==========

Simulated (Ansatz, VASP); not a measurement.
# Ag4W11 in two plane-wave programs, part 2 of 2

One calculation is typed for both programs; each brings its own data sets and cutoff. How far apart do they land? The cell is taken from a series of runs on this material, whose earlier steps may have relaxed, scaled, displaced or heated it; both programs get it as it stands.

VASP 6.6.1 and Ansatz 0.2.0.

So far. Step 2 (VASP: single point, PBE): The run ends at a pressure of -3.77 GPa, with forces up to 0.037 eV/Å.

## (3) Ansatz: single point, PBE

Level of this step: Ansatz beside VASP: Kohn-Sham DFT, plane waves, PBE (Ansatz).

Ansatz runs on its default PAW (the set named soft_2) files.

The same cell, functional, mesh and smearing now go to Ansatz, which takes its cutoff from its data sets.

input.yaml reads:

==========

▸ **WORK ITEM**:
Repeat exactly the lines of the listing above, from the one with "Level of this" down to the one with "The same cell, functional, mesh"; both of those lines belong in the range.

▸ **TASK RESULT**:
Level of this step: Ansatz beside VASP: Kohn-Sham DFT, plane waves, PBE (Ansatz).

Ansatz runs on its default PAW (the set named soft_2) files.

The same cell, functional, mesh and smearing now go to Ansatz, which takes its cutoff from its data sets.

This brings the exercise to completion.